====== DATA FOR ANALYSIS
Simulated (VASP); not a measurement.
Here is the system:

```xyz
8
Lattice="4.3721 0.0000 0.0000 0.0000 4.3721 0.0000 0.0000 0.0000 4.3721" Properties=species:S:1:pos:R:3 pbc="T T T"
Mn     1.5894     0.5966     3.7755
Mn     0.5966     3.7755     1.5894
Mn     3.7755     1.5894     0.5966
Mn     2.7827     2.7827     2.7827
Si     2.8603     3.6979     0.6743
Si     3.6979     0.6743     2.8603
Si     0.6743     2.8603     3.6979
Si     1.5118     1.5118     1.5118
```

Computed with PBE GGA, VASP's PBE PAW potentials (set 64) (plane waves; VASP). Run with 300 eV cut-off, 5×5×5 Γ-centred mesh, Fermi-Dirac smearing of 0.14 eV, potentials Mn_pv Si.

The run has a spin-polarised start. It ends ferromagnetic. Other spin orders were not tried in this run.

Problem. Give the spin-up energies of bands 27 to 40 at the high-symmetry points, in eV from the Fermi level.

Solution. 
============

◆ **ASSIGNMENT**:
The listing above should be transcribed in full, exactly as written.

◆ **WRITTEN RESPONSE**:
Simulated (VASP); not a measurement.
Here is the system:

```xyz
8
Lattice="4.3721 0.0000 0.0000 0.0000 4.3721 0.0000 0.0000 0.0000 4.3721" Properties=species:S:1:pos:R:3 pbc="T T T"
Mn     1.5894     0.5966     3.7755
Mn     0.5966     3.7755     1.5894
Mn     3.7755     1.5894     0.5966
Mn     2.7827     2.7827     2.7827
Si     2.8603     3.6979     0.6743
Si     3.6979     0.6743     2.8603
Si     0.6743     2.8603     3.6979
Si     1.5118     1.5118     1.5118
```

Computed with PBE GGA, VASP's PBE PAW potentials (set 64) (plane waves; VASP). Run with 300 eV cut-off, 5×5×5 Γ-centred mesh, Fermi-Dirac smearing of 0.14 eV, potentials Mn_pv Si.

The run has a spin-polarised start. It ends ferromagnetic. Other spin orders were not tried in this run.

Problem. Give the spin-up energies of bands 27 to 40 at the high-symmetry points, in eV from the Fermi level.

Solution. 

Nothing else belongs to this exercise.